> [BRIEF]
Every record shown here must be duplicated without change.

|---|
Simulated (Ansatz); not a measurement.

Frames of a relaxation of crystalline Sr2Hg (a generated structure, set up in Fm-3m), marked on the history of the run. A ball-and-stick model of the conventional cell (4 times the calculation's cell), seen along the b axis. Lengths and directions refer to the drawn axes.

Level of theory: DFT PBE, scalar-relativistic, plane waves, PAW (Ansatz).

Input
|---|

> [WRITTEN SOLUTION]
Simulated (Ansatz); not a measurement.

Frames of a relaxation of crystalline Sr2Hg (a generated structure, set up in Fm-3m), marked on the history of the run. A ball-and-stick model of the conventional cell (4 times the calculation's cell), seen along the b axis. Lengths and directions refer to the drawn axes.

Level of theory: DFT PBE, scalar-relativistic, plane waves, PAW (Ansatz).

Input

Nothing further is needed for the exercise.